Provided records:
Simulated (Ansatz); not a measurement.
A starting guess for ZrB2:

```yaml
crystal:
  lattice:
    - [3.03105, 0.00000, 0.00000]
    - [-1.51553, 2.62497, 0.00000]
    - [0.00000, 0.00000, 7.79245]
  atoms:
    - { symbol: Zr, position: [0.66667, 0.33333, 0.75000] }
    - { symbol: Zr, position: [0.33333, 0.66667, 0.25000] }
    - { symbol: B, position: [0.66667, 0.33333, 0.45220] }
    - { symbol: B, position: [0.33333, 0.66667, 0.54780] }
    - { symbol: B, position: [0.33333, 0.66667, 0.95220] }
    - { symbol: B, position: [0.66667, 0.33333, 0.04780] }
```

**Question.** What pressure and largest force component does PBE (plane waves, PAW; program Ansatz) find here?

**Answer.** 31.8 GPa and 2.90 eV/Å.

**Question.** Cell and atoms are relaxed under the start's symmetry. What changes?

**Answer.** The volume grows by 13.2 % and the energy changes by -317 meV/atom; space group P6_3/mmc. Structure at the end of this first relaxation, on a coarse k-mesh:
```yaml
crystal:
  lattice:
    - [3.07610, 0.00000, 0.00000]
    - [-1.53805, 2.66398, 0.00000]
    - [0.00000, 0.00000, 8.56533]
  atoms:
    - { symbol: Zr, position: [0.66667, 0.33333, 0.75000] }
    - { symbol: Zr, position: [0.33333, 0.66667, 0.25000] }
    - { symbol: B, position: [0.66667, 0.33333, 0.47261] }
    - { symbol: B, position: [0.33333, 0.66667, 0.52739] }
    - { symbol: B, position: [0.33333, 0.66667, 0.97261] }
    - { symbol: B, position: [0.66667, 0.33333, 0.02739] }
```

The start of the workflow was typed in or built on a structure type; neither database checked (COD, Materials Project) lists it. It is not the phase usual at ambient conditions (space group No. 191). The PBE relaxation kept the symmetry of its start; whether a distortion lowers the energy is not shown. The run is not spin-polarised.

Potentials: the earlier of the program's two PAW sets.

Work request:
Return the opening line of the data and every line after it through the line containing "The start of", please, exactly as written and with nothing added.

Answer area:
Simulated (Ansatz); not a measurement.
A starting guess for ZrB2:

```yaml
crystal:
  lattice:
    - [3.03105, 0.00000, 0.00000]
    - [-1.51553, 2.62497, 0.00000]
    - [0.00000, 0.00000, 7.79245]
  atoms:
    - { symbol: Zr, position: [0.66667, 0.33333, 0.75000] }
    - { symbol: Zr, position: [0.33333, 0.66667, 0.25000] }
    - { symbol: B, position: [0.66667, 0.33333, 0.45220] }
    - { symbol: B, position: [0.33333, 0.66667, 0.54780] }
    - { symbol: B, position: [0.33333, 0.66667, 0.95220] }
    - { symbol: B, position: [0.66667, 0.33333, 0.04780] }
```

**Question.** What pressure and largest force component does PBE (plane waves, PAW; program Ansatz) find here?

**Answer.** 31.8 GPa and 2.90 eV/Å.

**Question.** Cell and atoms are relaxed under the start's symmetry. What changes?

**Answer.** The volume grows by 13.2 % and the energy changes by -317 meV/atom; space group P6_3/mmc. Structure at the end of this first relaxation, on a coarse k-mesh:
```yaml
crystal:
  lattice:
    - [3.07610, 0.00000, 0.00000]
    - [-1.53805, 2.66398, 0.00000]
    - [0.00000, 0.00000, 8.56533]
  atoms:
    - { symbol: Zr, position: [0.66667, 0.33333, 0.75000] }
    - { symbol: Zr, position: [0.33333, 0.66667, 0.25000] }
    - { symbol: B, position: [0.66667, 0.33333, 0.47261] }
    - { symbol: B, position: [0.33333, 0.66667, 0.52739] }
    - { symbol: B, position: [0.33333, 0.66667, 0.97261] }
    - { symbol: B, position: [0.66667, 0.33333, 0.02739] }
```

The start of the workflow was typed in or built on a structure type; neither database checked (COD, Materials Project) lists it. It is not the phase usual at ambient conditions (space group No. 191). The PBE relaxation kept the symmetry of its start; whether a distortion lowers the energy is not shown. The run is not spin-polarised.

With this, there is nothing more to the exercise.